_ACTIVITY_: Each line of the listing below, from the very first to the one that contains "- Spin: not polarised", is to be retyped exactly as it stands.

--------

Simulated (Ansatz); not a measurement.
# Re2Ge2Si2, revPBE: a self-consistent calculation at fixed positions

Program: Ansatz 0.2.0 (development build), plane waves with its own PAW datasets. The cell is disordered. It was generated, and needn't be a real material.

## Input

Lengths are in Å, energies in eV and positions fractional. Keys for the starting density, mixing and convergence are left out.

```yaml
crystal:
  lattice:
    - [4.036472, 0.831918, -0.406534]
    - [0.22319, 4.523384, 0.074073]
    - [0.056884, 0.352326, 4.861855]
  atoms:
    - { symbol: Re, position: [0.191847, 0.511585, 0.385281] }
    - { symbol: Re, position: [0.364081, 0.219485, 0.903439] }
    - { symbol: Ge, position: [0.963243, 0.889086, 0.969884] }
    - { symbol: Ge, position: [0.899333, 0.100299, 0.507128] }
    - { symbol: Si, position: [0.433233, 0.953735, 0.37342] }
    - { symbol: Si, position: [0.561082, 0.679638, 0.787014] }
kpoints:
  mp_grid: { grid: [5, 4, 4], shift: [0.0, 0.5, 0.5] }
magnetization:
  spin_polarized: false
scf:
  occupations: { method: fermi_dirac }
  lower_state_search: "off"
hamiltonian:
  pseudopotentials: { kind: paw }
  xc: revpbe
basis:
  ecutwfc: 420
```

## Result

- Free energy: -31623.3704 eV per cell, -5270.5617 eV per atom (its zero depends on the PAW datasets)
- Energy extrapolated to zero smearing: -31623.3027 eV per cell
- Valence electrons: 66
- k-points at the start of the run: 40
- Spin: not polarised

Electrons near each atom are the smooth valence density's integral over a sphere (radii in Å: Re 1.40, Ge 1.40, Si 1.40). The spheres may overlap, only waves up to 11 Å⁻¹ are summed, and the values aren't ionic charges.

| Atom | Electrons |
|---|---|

--------

_EXERCISE RESPONSE_:
Simulated (Ansatz); not a measurement.
# Re2Ge2Si2, revPBE: a self-consistent calculation at fixed positions

Program: Ansatz 0.2.0 (development build), plane waves with its own PAW datasets. The cell is disordered. It was generated, and needn't be a real material.

## Input

Lengths are in Å, energies in eV and positions fractional. Keys for the starting density, mixing and convergence are left out.

```yaml
crystal:
  lattice:
    - [4.036472, 0.831918, -0.406534]
    - [0.22319, 4.523384, 0.074073]
    - [0.056884, 0.352326, 4.861855]
  atoms:
    - { symbol: Re, position: [0.191847, 0.511585, 0.385281] }
    - { symbol: Re, position: [0.364081, 0.219485, 0.903439] }
    - { symbol: Ge, position: [0.963243, 0.889086, 0.969884] }
    - { symbol: Ge, position: [0.899333, 0.100299, 0.507128] }
    - { symbol: Si, position: [0.433233, 0.953735, 0.37342] }
    - { symbol: Si, position: [0.561082, 0.679638, 0.787014] }
kpoints:
  mp_grid: { grid: [5, 4, 4], shift: [0.0, 0.5, 0.5] }
magnetization:
  spin_polarized: false
scf:
  occupations: { method: fermi_dirac }
  lower_state_search: "off"
hamiltonian:
  pseudopotentials: { kind: paw }
  xc: revpbe
basis:
  ecutwfc: 420
```

## Result

- Free energy: -31623.3704 eV per cell, -5270.5617 eV per atom (its zero depends on the PAW datasets)
- Energy extrapolated to zero smearing: -31623.3027 eV per cell
- Valence electrons: 66
- k-points at the start of the run: 40
- Spin: not polarised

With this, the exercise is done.